________________________________________
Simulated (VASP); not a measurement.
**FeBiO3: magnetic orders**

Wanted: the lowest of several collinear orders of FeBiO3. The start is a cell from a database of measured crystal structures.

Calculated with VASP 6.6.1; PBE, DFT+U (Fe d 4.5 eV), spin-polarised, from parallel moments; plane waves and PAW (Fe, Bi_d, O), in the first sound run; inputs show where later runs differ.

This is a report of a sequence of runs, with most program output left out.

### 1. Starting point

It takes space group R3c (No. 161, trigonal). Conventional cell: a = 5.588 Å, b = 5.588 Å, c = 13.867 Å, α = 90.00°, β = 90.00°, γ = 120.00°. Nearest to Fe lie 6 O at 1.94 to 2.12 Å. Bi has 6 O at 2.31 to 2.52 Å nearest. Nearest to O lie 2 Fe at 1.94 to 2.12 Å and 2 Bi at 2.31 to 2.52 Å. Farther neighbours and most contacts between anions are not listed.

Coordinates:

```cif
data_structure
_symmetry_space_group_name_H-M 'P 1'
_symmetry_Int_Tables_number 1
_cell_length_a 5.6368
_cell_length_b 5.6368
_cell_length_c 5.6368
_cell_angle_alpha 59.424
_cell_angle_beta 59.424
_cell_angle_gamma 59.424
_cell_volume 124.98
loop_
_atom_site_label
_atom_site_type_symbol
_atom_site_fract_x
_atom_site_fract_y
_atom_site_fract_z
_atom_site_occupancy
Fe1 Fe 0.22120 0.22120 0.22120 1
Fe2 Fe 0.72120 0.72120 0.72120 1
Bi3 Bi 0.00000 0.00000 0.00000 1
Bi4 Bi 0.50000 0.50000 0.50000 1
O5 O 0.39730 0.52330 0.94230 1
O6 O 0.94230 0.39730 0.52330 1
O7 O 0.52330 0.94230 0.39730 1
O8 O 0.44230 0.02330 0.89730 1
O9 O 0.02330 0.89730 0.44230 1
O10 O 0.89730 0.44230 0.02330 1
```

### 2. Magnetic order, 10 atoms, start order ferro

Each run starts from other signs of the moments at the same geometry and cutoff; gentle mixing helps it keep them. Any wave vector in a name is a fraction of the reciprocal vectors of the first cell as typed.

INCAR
________________________________________

*REQUIRED ACTION*. Take the records above and return, word for word, only the lines that fall from the line with "Calculated with VASP" to the line with "### 1. Starting point", both of them included.

*ANSWER AREA*.
Calculated with VASP 6.6.1; PBE, DFT+U (Fe d 4.5 eV), spin-polarised, from parallel moments; plane waves and PAW (Fe, Bi_d, O), in the first sound run; inputs show where later runs differ.

This is a report of a sequence of runs, with most program output left out.

### 1. Starting point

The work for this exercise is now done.